Return every line of the data exactly as it appears.

########################################

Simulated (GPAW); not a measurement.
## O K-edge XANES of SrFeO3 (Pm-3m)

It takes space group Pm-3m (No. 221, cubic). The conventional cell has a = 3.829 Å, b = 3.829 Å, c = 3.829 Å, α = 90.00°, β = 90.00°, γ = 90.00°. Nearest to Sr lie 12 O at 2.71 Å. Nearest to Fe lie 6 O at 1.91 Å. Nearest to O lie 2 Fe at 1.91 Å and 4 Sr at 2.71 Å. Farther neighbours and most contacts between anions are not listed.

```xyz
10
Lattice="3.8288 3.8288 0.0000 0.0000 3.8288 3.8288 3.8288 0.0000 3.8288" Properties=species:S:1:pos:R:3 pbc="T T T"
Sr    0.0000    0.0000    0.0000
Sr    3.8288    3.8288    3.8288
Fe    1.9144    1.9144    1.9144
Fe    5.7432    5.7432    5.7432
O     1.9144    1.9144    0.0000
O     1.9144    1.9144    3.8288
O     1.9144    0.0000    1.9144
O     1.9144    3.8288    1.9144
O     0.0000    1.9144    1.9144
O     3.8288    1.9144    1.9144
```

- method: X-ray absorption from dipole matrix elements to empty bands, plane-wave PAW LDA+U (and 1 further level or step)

########################################

Exercise answer
Simulated (GPAW); not a measurement.
## O K-edge XANES of SrFeO3 (Pm-3m)

It takes space group Pm-3m (No. 221, cubic). The conventional cell has a = 3.829 Å, b = 3.829 Å, c = 3.829 Å, α = 90.00°, β = 90.00°, γ = 90.00°. Nearest to Sr lie 12 O at 2.71 Å. Nearest to Fe lie 6 O at 1.91 Å. Nearest to O lie 2 Fe at 1.91 Å and 4 Sr at 2.71 Å. Farther neighbours and most contacts between anions are not listed.

```xyz
10
Lattice="3.8288 3.8288 0.0000 0.0000 3.8288 3.8288 3.8288 0.0000 3.8288" Properties=species:S:1:pos:R:3 pbc="T T T"
Sr    0.0000    0.0000    0.0000
Sr    3.8288    3.8288    3.8288
Fe    1.9144    1.9144    1.9144
Fe    5.7432    5.7432    5.7432
O     1.9144    1.9144    0.0000
O     1.9144    1.9144    3.8288
O     1.9144    0.0000    1.9144
O     1.9144    3.8288    1.9144
O     0.0000    1.9144    1.9144
O     3.8288    1.9144    1.9144
```

- method: X-ray absorption from dipole matrix elements to empty bands, plane-wave PAW LDA+U (and 1 further level or step)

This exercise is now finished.